════

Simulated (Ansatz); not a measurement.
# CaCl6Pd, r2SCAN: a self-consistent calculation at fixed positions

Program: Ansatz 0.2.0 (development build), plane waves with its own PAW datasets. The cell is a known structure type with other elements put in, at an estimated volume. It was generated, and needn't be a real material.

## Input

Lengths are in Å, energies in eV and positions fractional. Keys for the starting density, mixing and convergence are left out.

════

- **Task item**
Copy out the full material exactly as it appears.

- **Solution**
Simulated (Ansatz); not a measurement.
# CaCl6Pd, r2SCAN: a self-consistent calculation at fixed positions

Program: Ansatz 0.2.0 (development build), plane waves with its own PAW datasets. The cell is a known structure type with other elements put in, at an estimated volume. It was generated, and needn't be a real material.

## Input

Lengths are in Å, energies in eV and positions fractional. Keys for the starting density, mixing and convergence are left out.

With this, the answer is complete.